Brief
Reproduce the whole listing, keeping each word unchanged.

╔══
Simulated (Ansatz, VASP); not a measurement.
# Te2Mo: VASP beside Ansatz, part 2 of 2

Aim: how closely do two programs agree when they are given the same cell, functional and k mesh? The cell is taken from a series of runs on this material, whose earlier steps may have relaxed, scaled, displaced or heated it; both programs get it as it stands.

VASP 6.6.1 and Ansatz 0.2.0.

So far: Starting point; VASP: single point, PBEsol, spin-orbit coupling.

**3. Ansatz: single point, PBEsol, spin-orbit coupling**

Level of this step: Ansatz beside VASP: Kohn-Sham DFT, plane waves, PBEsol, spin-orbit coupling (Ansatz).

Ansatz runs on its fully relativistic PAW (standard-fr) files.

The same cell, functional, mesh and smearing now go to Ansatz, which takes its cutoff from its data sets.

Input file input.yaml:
╚══

Reply
Simulated (Ansatz, VASP); not a measurement.
# Te2Mo: VASP beside Ansatz, part 2 of 2

Aim: how closely do two programs agree when they are given the same cell, functional and k mesh? The cell is taken from a series of runs on this material, whose earlier steps may have relaxed, scaled, displaced or heated it; both programs get it as it stands.

VASP 6.6.1 and Ansatz 0.2.0.

So far: Starting point; VASP: single point, PBEsol, spin-orbit coupling.

**3. Ansatz: single point, PBEsol, spin-orbit coupling**

Level of this step: Ansatz beside VASP: Kohn-Sham DFT, plane waves, PBEsol, spin-orbit coupling (Ansatz).

Ansatz runs on its fully relativistic PAW (standard-fr) files.

The same cell, functional, mesh and smearing now go to Ansatz, which takes its cutoff from its data sets.

Input file input.yaml:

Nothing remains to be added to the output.